Data shown
********************
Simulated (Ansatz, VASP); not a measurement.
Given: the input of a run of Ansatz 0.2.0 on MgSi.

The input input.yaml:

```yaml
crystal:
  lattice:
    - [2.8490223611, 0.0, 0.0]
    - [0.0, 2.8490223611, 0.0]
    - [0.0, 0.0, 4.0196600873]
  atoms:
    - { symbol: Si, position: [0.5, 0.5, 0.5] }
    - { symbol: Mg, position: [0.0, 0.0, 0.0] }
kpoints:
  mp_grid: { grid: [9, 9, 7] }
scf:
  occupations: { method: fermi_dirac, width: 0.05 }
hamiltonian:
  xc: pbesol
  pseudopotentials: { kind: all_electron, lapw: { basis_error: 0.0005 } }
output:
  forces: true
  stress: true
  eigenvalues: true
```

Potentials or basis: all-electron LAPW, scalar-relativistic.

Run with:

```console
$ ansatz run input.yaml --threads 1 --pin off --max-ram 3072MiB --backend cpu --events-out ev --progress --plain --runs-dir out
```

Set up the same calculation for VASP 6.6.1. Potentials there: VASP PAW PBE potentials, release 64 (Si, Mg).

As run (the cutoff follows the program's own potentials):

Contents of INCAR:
********************

Exercise
Print all the data exactly.

Exercise result
Simulated (Ansatz, VASP); not a measurement.
Given: the input of a run of Ansatz 0.2.0 on MgSi.

The input input.yaml:

```yaml
crystal:
  lattice:
    - [2.8490223611, 0.0, 0.0]
    - [0.0, 2.8490223611, 0.0]
    - [0.0, 0.0, 4.0196600873]
  atoms:
    - { symbol: Si, position: [0.5, 0.5, 0.5] }
    - { symbol: Mg, position: [0.0, 0.0, 0.0] }
kpoints:
  mp_grid: { grid: [9, 9, 7] }
scf:
  occupations: { method: fermi_dirac, width: 0.05 }
hamiltonian:
  xc: pbesol
  pseudopotentials: { kind: all_electron, lapw: { basis_error: 0.0005 } }
output:
  forces: true
  stress: true
  eigenvalues: true
```

Potentials or basis: all-electron LAPW, scalar-relativistic.

Run with:

```console
$ ansatz run input.yaml --threads 1 --pin off --max-ram 3072MiB --backend cpu --events-out ev --progress --plain --runs-dir out
```

Set up the same calculation for VASP 6.6.1. Potentials there: VASP PAW PBE potentials, release 64 (Si, Mg).

As run (the cutoff follows the program's own potentials):

Contents of INCAR:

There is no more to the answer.